▸ DATA EXCERPTS
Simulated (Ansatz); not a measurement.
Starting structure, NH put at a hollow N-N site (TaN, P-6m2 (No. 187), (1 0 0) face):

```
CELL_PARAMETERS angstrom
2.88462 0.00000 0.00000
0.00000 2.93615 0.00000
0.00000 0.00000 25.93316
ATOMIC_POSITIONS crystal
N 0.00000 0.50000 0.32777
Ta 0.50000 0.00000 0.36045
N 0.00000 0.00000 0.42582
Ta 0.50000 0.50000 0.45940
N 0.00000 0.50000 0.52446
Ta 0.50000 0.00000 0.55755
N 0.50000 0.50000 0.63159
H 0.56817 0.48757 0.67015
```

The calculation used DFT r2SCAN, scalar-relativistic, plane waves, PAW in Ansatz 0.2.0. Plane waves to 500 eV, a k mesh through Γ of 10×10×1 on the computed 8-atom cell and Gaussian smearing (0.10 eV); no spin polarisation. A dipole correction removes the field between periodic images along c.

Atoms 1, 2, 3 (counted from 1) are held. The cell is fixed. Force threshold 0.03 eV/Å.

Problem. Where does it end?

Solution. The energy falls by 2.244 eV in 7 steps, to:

▸ WORK ORDER
Give the listing again exactly as it appears.

▸ RESULT
Simulated (Ansatz); not a measurement.
Starting structure, NH put at a hollow N-N site (TaN, P-6m2 (No. 187), (1 0 0) face):

```
CELL_PARAMETERS angstrom
2.88462 0.00000 0.00000
0.00000 2.93615 0.00000
0.00000 0.00000 25.93316
ATOMIC_POSITIONS crystal
N 0.00000 0.50000 0.32777
Ta 0.50000 0.00000 0.36045
N 0.00000 0.00000 0.42582
Ta 0.50000 0.50000 0.45940
N 0.00000 0.50000 0.52446
Ta 0.50000 0.00000 0.55755
N 0.50000 0.50000 0.63159
H 0.56817 0.48757 0.67015
```

The calculation used DFT r2SCAN, scalar-relativistic, plane waves, PAW in Ansatz 0.2.0. Plane waves to 500 eV, a k mesh through Γ of 10×10×1 on the computed 8-atom cell and Gaussian smearing (0.10 eV); no spin polarisation. A dipole correction removes the field between periodic images along c.

Atoms 1, 2, 3 (counted from 1) are held. The cell is fixed. Force threshold 0.03 eV/Å.

Problem. Where does it end?

Solution. The energy falls by 2.244 eV in 7 steps, to:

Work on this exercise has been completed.